→ **SUPPLIED ENTRIES**
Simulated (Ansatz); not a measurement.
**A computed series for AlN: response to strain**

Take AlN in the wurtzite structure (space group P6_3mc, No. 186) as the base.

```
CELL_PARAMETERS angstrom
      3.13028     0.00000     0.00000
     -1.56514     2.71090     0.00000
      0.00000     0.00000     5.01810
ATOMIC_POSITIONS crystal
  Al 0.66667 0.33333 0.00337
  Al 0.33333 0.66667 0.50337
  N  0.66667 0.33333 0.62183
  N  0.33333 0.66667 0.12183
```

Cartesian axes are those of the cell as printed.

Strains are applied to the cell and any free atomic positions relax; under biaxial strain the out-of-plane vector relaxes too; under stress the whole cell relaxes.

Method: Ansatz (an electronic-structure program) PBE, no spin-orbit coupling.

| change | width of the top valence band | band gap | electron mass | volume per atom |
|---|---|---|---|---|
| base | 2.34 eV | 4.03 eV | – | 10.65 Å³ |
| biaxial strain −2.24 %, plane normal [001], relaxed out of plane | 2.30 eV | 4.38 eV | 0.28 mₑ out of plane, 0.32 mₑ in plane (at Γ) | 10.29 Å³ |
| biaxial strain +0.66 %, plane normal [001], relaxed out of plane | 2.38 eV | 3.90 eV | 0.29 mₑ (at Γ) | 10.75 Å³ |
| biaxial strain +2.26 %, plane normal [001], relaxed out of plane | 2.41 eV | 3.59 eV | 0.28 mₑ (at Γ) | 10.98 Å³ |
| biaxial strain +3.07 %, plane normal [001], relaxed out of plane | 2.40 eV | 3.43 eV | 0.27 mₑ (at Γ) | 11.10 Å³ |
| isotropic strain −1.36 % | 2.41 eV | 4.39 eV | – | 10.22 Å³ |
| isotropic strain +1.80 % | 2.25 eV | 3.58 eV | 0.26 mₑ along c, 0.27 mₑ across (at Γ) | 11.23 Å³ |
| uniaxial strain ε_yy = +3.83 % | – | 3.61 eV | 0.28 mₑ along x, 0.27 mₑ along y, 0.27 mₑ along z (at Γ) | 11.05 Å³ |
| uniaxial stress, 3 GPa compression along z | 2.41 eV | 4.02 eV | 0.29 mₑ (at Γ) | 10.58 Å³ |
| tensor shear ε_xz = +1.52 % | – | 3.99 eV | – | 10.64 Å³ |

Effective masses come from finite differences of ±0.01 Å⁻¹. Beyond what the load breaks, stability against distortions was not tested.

→ **ACTION ITEM**
Your answer should consist only of the lines above between the line holding "Method: Ansatz (an" and the line holding "Γ) | 11.23 Å³ |", inclusive, each transcribed exactly.

→ **SOLUTION**
Method: Ansatz (an electronic-structure program) PBE, no spin-orbit coupling.

| change | width of the top valence band | band gap | electron mass | volume per atom |
|---|---|---|---|---|
| base | 2.34 eV | 4.03 eV | – | 10.65 Å³ |
| biaxial strain −2.24 %, plane normal [001], relaxed out of plane | 2.30 eV | 4.38 eV | 0.28 mₑ out of plane, 0.32 mₑ in plane (at Γ) | 10.29 Å³ |
| biaxial strain +0.66 %, plane normal [001], relaxed out of plane | 2.38 eV | 3.90 eV | 0.29 mₑ (at Γ) | 10.75 Å³ |
| biaxial strain +2.26 %, plane normal [001], relaxed out of plane | 2.41 eV | 3.59 eV | 0.28 mₑ (at Γ) | 10.98 Å³ |
| biaxial strain +3.07 %, plane normal [001], relaxed out of plane | 2.40 eV | 3.43 eV | 0.27 mₑ (at Γ) | 11.10 Å³ |
| isotropic strain −1.36 % | 2.41 eV | 4.39 eV | – | 10.22 Å³ |
| isotropic strain +1.80 % | 2.25 eV | 3.58 eV | 0.26 mₑ along c, 0.27 mₑ across (at Γ) | 11.23 Å³ |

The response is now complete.